- _Assignment_: Look through the records below for the line holding "Calculations: plane-wave PAW". Write it out exactly, with each following line through the line holding "A: A, Be → Sr.".

- _Record excerpts_:
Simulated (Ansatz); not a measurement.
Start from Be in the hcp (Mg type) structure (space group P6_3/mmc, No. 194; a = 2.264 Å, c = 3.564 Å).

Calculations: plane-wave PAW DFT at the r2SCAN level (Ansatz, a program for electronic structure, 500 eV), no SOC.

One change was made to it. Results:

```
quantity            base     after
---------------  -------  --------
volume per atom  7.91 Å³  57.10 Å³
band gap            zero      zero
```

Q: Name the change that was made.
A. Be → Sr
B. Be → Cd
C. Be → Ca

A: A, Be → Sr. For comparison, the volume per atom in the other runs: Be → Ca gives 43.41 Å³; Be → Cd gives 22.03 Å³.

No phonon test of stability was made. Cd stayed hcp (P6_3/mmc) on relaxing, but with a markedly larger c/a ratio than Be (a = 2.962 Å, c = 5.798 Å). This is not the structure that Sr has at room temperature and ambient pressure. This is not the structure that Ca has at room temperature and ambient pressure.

- _Solution_:
Calculations: plane-wave PAW DFT at the r2SCAN level (Ansatz, a program for electronic structure, 500 eV), no SOC.

One change was made to it. Results:

```
quantity            base     after
---------------  -------  --------
volume per atom  7.91 Å³  57.10 Å³
band gap            zero      zero
```

Q: Name the change that was made.
A. Be → Sr
B. Be → Cd
C. Be → Ca

A: A, Be → Sr. For comparison, the volume per atom in the other runs: Be → Ca gives 43.41 Å³; Be → Cd gives 22.03 Å³.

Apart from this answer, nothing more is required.